**Task item**
Line by line, transcribe the listing below exactly.

**Entries supplied**
________

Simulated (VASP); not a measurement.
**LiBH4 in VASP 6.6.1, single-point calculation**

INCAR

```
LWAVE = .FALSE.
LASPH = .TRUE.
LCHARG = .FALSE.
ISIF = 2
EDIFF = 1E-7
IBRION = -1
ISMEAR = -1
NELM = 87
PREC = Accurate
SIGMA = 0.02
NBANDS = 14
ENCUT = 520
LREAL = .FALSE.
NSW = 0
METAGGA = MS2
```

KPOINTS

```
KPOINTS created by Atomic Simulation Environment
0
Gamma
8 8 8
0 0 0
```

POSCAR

________

**Problem solution**
Simulated (VASP); not a measurement.
**LiBH4 in VASP 6.6.1, single-point calculation**

INCAR

```
LWAVE = .FALSE.
LASPH = .TRUE.
LCHARG = .FALSE.
ISIF = 2
EDIFF = 1E-7
IBRION = -1
ISMEAR = -1
NELM = 87
PREC = Accurate
SIGMA = 0.02
NBANDS = 14
ENCUT = 520
LREAL = .FALSE.
NSW = 0
METAGGA = MS2
```

KPOINTS

```
KPOINTS created by Atomic Simulation Environment
0
Gamma
8 8 8
0 0 0
```

POSCAR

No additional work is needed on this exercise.